************
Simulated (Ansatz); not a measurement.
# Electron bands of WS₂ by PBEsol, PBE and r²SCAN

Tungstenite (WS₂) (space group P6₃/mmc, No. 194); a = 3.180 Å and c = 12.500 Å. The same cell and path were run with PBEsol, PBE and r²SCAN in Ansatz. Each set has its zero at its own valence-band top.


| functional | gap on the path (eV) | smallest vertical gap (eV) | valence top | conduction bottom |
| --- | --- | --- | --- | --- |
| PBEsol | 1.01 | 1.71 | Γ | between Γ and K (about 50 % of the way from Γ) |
************

→ **Assignment**: Line by line, restate the data exactly.

→ **Your response**:
Simulated (Ansatz); not a measurement.
# Electron bands of WS₂ by PBEsol, PBE and r²SCAN

Tungstenite (WS₂) (space group P6₃/mmc, No. 194); a = 3.180 Å and c = 12.500 Å. The same cell and path were run with PBEsol, PBE and r²SCAN in Ansatz. Each set has its zero at its own valence-band top.


| functional | gap on the path (eV) | smallest vertical gap (eV) | valence top | conduction bottom |
| --- | --- | --- | --- | --- |
| PBEsol | 1.01 | 1.71 | Γ | between Γ and K (about 50 % of the way from Γ) |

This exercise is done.